++++++
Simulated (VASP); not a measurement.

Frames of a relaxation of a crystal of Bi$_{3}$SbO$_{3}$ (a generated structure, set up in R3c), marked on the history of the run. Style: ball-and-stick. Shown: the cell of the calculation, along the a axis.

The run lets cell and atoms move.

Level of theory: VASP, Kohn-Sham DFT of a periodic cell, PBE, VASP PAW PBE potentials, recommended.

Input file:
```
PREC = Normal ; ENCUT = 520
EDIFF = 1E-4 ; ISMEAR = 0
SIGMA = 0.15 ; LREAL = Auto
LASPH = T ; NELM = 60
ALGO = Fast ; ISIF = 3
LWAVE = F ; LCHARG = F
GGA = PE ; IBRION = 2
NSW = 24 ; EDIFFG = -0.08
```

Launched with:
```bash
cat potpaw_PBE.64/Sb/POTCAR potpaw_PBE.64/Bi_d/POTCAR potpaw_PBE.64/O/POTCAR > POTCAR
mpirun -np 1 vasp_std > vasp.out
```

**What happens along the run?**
++++++

Output the complete data exactly as written.

### Exercise response
Simulated (VASP); not a measurement.

Frames of a relaxation of a crystal of Bi$_{3}$SbO$_{3}$ (a generated structure, set up in R3c), marked on the history of the run. Style: ball-and-stick. Shown: the cell of the calculation, along the a axis.

The run lets cell and atoms move.

Level of theory: VASP, Kohn-Sham DFT of a periodic cell, PBE, VASP PAW PBE potentials, recommended.

Input file:
```
PREC = Normal ; ENCUT = 520
EDIFF = 1E-4 ; ISMEAR = 0
SIGMA = 0.15 ; LREAL = Auto
LASPH = T ; NELM = 60
ALGO = Fast ; ISIF = 3
LWAVE = F ; LCHARG = F
GGA = PE ; IBRION = 2
NSW = 24 ; EDIFFG = -0.08
```

Launched with:
```bash
cat potpaw_PBE.64/Sb/POTCAR potpaw_PBE.64/Bi_d/POTCAR potpaw_PBE.64/O/POTCAR > POTCAR
mpirun -np 1 vasp_std > vasp.out
```

**What happens along the run?**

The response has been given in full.